● Data extract:
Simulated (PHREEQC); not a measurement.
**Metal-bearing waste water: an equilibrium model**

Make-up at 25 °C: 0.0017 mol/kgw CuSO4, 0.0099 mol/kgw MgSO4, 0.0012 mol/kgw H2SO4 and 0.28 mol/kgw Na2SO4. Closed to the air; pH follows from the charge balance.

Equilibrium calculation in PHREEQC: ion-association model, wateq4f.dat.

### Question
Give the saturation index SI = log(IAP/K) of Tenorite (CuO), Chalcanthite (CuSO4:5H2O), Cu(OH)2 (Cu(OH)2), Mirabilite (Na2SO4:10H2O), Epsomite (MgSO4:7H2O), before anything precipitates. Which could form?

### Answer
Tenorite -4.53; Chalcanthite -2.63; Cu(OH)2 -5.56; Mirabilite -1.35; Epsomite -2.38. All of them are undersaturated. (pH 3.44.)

● Required action:
The stretch of entries above that starts with the line containing "Make-up at 25" and goes on through the line containing "### Question" is to be transcribed exactly, and no other line is to be transcribed.

● Your solution:
Make-up at 25 °C: 0.0017 mol/kgw CuSO4, 0.0099 mol/kgw MgSO4, 0.0012 mol/kgw H2SO4 and 0.28 mol/kgw Na2SO4. Closed to the air; pH follows from the charge balance.

Equilibrium calculation in PHREEQC: ion-association model, wateq4f.dat.

### Question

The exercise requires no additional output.